- [EXERCISE]
Reproduce the listing below exactly, from its first line down to and including the line with "The reference is".

━━━━━━

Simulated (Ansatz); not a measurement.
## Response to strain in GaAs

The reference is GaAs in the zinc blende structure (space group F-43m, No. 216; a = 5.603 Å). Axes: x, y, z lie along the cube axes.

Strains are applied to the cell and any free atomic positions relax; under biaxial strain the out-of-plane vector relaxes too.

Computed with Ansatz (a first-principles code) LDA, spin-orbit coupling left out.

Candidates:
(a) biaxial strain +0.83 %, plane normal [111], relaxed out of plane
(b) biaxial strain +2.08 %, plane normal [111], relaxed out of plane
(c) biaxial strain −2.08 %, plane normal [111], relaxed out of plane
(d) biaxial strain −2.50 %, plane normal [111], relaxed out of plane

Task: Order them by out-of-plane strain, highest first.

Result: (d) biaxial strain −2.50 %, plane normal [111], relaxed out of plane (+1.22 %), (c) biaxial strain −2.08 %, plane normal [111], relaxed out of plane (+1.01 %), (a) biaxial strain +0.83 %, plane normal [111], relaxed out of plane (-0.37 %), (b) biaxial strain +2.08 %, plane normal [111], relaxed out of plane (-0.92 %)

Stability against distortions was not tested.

━━━━━━

- [WRITTEN SOLUTION]
Simulated (Ansatz); not a measurement.
## Response to strain in GaAs

The reference is GaAs in the zinc blende structure (space group F-43m, No. 216; a = 5.603 Å). Axes: x, y, z lie along the cube axes.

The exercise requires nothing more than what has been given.